→ **Work order**: The entries that follow should be duplicated in full, without a single alteration.

=======
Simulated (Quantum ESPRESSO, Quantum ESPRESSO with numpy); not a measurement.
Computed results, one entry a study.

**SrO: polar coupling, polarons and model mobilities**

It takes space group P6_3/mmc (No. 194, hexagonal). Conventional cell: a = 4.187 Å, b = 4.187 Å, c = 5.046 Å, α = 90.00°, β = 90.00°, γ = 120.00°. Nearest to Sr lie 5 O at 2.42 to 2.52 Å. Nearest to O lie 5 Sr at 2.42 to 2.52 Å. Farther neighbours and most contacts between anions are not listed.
=======

→ **Answer space**:
Simulated (Quantum ESPRESSO, Quantum ESPRESSO with numpy); not a measurement.
Computed results, one entry a study.

**SrO: polar coupling, polarons and model mobilities**

It takes space group P6_3/mmc (No. 194, hexagonal). Conventional cell: a = 4.187 Å, b = 4.187 Å, c = 5.046 Å, α = 90.00°, β = 90.00°, γ = 120.00°. Nearest to Sr lie 5 O at 2.42 to 2.52 Å. Nearest to O lie 5 Sr at 2.42 to 2.52 Å. Farther neighbours and most contacts between anions are not listed.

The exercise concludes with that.